◆ EXERCISE ◆
Where the line with "Level of theory: DFT, PBE, plane" appears below, start writing out lines exactly, and finish with the line with "Result: A (0", which is included; write out nothing else.

=== Begin Enclosure ===
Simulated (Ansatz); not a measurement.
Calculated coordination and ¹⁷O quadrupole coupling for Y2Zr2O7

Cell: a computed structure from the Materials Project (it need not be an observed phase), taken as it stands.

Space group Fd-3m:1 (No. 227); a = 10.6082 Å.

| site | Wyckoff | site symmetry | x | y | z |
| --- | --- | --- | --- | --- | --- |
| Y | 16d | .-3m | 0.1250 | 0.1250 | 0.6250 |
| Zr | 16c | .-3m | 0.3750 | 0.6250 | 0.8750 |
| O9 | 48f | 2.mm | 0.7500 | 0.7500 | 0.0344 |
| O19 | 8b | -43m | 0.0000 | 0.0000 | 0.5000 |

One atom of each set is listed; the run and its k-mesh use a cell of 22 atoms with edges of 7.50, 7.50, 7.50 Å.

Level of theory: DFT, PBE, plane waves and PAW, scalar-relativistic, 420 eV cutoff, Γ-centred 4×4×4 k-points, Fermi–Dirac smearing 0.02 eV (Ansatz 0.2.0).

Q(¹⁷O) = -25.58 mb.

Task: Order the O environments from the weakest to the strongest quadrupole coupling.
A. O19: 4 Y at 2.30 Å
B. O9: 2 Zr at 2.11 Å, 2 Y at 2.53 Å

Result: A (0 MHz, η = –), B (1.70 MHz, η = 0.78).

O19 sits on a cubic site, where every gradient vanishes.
=== End Enclosure ===

◆ WRITTEN SOLUTION ◆
Level of theory: DFT, PBE, plane waves and PAW, scalar-relativistic, 420 eV cutoff, Γ-centred 4×4×4 k-points, Fermi–Dirac smearing 0.02 eV (Ansatz 0.2.0).

Q(¹⁷O) = -25.58 mb.

Task: Order the O environments from the weakest to the strongest quadrupole coupling.
A. O19: 4 Y at 2.30 Å
B. O9: 2 Zr at 2.11 Å, 2 Y at 2.53 Å

Result: A (0 MHz, η = –), B (1.70 MHz, η = 0.78).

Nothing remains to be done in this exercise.